++++++

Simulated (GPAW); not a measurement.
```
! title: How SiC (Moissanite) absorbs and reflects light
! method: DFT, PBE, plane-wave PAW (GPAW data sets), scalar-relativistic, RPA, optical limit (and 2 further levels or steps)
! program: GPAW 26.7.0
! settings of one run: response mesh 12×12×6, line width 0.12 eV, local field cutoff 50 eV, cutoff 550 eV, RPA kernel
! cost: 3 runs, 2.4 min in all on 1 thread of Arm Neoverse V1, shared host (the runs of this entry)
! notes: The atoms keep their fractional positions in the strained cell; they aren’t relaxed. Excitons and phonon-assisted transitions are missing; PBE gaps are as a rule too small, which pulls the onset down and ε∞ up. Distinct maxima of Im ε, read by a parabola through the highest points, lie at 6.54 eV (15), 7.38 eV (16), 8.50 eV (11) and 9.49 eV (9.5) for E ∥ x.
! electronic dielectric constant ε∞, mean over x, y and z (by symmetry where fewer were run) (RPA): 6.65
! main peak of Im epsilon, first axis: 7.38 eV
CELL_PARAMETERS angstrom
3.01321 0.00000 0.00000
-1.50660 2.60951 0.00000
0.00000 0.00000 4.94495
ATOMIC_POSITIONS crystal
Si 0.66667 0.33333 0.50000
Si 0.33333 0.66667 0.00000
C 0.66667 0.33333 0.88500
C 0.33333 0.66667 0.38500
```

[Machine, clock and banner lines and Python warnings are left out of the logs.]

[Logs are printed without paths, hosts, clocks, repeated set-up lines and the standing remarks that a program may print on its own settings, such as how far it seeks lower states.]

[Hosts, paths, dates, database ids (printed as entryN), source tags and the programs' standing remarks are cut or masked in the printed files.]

++++++

_Work order_
Repeat only the lines above, from the first line of the entries through the line that contains "[Logs are printed", including both ends.

_Task answer_
Simulated (GPAW); not a measurement.
```
! title: How SiC (Moissanite) absorbs and reflects light
! method: DFT, PBE, plane-wave PAW (GPAW data sets), scalar-relativistic, RPA, optical limit (and 2 further levels or steps)
! program: GPAW 26.7.0
! settings of one run: response mesh 12×12×6, line width 0.12 eV, local field cutoff 50 eV, cutoff 550 eV, RPA kernel
! cost: 3 runs, 2.4 min in all on 1 thread of Arm Neoverse V1, shared host (the runs of this entry)
! notes: The atoms keep their fractional positions in the strained cell; they aren’t relaxed. Excitons and phonon-assisted transitions are missing; PBE gaps are as a rule too small, which pulls the onset down and ε∞ up. Distinct maxima of Im ε, read by a parabola through the highest points, lie at 6.54 eV (15), 7.38 eV (16), 8.50 eV (11) and 9.49 eV (9.5) for E ∥ x.
! electronic dielectric constant ε∞, mean over x, y and z (by symmetry where fewer were run) (RPA): 6.65
! main peak of Im epsilon, first axis: 7.38 eV
CELL_PARAMETERS angstrom
3.01321 0.00000 0.00000
-1.50660 2.60951 0.00000
0.00000 0.00000 4.94495
ATOMIC_POSITIONS crystal
Si 0.66667 0.33333 0.50000
Si 0.33333 0.66667 0.00000
C 0.66667 0.33333 0.88500
C 0.33333 0.66667 0.38500
```

[Machine, clock and banner lines and Python warnings are left out of the logs.]

[Logs are printed without paths, hosts, clocks, repeated set-up lines and the standing remarks that a program may print on its own settings, such as how far it seeks lower states.]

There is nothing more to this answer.